*BRIEF*:
Everything in the listing below from the line containing "Wavevectors q are" through the line containing "The cell is" must be repeated exactly; the remaining lines are not wanted.

*THE DATA*:
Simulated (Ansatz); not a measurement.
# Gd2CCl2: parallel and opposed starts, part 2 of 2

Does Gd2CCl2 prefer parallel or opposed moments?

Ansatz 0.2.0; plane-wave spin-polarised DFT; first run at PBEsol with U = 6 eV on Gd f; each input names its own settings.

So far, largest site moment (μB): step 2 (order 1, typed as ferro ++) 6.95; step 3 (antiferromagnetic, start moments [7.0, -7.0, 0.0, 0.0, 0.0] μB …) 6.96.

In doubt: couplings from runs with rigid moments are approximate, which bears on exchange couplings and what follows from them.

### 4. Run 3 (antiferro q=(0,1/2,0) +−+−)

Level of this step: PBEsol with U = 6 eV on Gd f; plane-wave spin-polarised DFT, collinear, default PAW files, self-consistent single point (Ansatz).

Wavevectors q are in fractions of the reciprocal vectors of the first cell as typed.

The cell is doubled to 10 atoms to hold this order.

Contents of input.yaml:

*EXERCISE ANSWER*:
Wavevectors q are in fractions of the reciprocal vectors of the first cell as typed.

The cell is doubled to 10 atoms to hold this order.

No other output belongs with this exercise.